■ **Required action**
Give back all of the data exactly as written.

•••••

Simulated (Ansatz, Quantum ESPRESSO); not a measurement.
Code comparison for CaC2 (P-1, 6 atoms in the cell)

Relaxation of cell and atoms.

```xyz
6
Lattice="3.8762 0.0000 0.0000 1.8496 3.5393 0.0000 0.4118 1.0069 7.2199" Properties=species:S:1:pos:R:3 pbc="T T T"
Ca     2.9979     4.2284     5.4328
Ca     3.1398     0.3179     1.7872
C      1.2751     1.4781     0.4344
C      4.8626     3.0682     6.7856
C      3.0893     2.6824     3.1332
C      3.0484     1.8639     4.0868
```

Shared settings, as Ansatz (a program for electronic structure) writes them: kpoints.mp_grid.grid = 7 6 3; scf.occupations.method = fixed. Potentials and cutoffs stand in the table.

•••••

■ **Problem solution**
Simulated (Ansatz, Quantum ESPRESSO); not a measurement.
Code comparison for CaC2 (P-1, 6 atoms in the cell)

Relaxation of cell and atoms.

```xyz
6
Lattice="3.8762 0.0000 0.0000 1.8496 3.5393 0.0000 0.4118 1.0069 7.2199" Properties=species:S:1:pos:R:3 pbc="T T T"
Ca     2.9979     4.2284     5.4328
Ca     3.1398     0.3179     1.7872
C      1.2751     1.4781     0.4344
C      4.8626     3.0682     6.7856
C      3.0893     2.6824     3.1332
C      3.0484     1.8639     4.0868
```

Shared settings, as Ansatz (a program for electronic structure) writes them: kpoints.mp_grid.grid = 7 6 3; scf.occupations.method = fixed. Potentials and cutoffs stand in the table.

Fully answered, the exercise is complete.